Brief => Nothing other than an exact copy of the records should be returned.

Data supplied =>
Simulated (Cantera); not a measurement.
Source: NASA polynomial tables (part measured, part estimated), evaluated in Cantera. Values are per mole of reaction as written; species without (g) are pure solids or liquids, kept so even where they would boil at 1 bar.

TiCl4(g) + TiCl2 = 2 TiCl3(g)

Written solution =>
Simulated (Cantera); not a measurement.
Source: NASA polynomial tables (part measured, part estimated), evaluated in Cantera. Values are per mole of reaction as written; species without (g) are pure solids or liquids, kept so even where they would boil at 1 bar.

TiCl4(g) + TiCl2 = 2 TiCl3(g)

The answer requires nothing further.